#### [Requirement]
A word-for-word transcription of every record is needed.

#### [Extracted entries]
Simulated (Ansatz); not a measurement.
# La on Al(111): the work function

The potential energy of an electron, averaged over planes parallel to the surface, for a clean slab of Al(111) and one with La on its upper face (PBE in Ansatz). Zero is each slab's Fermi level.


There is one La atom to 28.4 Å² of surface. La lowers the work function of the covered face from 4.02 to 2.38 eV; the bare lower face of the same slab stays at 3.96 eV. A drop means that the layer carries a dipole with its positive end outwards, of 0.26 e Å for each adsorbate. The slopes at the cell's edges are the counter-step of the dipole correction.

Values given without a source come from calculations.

#### [Answer box]
Simulated (Ansatz); not a measurement.
# La on Al(111): the work function

The potential energy of an electron, averaged over planes parallel to the surface, for a clean slab of Al(111) and one with La on its upper face (PBE in Ansatz). Zero is each slab's Fermi level.


There is one La atom to 28.4 Å² of surface. La lowers the work function of the covered face from 4.02 to 2.38 eV; the bare lower face of the same slab stays at 3.96 eV. A drop means that the layer carries a dipole with its positive end outwards, of 0.26 e Å for each adsorbate. The slopes at the cell's edges are the counter-step of the dipole correction.

Values given without a source come from calculations.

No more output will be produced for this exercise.